▶ RECORDED DATA
------------------------------------
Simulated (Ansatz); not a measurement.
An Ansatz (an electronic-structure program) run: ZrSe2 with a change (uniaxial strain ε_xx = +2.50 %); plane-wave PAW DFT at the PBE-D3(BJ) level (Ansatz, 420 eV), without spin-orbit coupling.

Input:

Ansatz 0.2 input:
------------------------------------

▶ EXERCISE
A word-for-word copy of all the material is the required answer.

▶ TASK RESULT
Simulated (Ansatz); not a measurement.
An Ansatz (an electronic-structure program) run: ZrSe2 with a change (uniaxial strain ε_xx = +2.50 %); plane-wave PAW DFT at the PBE-D3(BJ) level (Ansatz, 420 eV), without spin-orbit coupling.

Input:

Ansatz 0.2 input:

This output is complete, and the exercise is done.